____ Recorded information

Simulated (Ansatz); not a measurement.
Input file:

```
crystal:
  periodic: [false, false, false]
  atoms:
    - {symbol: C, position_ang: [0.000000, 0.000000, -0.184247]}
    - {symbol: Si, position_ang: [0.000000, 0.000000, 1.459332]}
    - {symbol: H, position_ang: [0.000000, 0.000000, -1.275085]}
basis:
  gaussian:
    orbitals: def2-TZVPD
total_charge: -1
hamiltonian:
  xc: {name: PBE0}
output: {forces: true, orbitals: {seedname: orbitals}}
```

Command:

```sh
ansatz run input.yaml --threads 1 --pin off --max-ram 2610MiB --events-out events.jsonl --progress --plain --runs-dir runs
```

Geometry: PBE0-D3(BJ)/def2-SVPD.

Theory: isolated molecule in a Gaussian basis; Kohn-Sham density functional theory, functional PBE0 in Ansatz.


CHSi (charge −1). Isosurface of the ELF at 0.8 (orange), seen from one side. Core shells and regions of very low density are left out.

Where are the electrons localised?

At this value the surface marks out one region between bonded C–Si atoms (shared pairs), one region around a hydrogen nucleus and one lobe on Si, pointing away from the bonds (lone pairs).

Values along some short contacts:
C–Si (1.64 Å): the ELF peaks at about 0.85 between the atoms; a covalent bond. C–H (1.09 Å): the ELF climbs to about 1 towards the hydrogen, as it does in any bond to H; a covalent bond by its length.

________

:: Exercise ::
Reproduce each entry above exactly, keeping every word.

:: Written solution ::
Simulated (Ansatz); not a measurement.
Input file:

```
crystal:
  periodic: [false, false, false]
  atoms:
    - {symbol: C, position_ang: [0.000000, 0.000000, -0.184247]}
    - {symbol: Si, position_ang: [0.000000, 0.000000, 1.459332]}
    - {symbol: H, position_ang: [0.000000, 0.000000, -1.275085]}
basis:
  gaussian:
    orbitals: def2-TZVPD
total_charge: -1
hamiltonian:
  xc: {name: PBE0}
output: {forces: true, orbitals: {seedname: orbitals}}
```

Command:

```sh
ansatz run input.yaml --threads 1 --pin off --max-ram 2610MiB --events-out events.jsonl --progress --plain --runs-dir runs
```

Geometry: PBE0-D3(BJ)/def2-SVPD.

Theory: isolated molecule in a Gaussian basis; Kohn-Sham density functional theory, functional PBE0 in Ansatz.


CHSi (charge −1). Isosurface of the ELF at 0.8 (orange), seen from one side. Core shells and regions of very low density are left out.

Where are the electrons localised?

At this value the surface marks out one region between bonded C–Si atoms (shared pairs), one region around a hydrogen nucleus and one lobe on Si, pointing away from the bonds (lone pairs).

Values along some short contacts:
C–Si (1.64 Å): the ELF peaks at about 0.85 between the atoms; a covalent bond. C–H (1.09 Å): the ELF climbs to about 1 towards the hydrogen, as it does in any bond to H; a covalent bond by its length.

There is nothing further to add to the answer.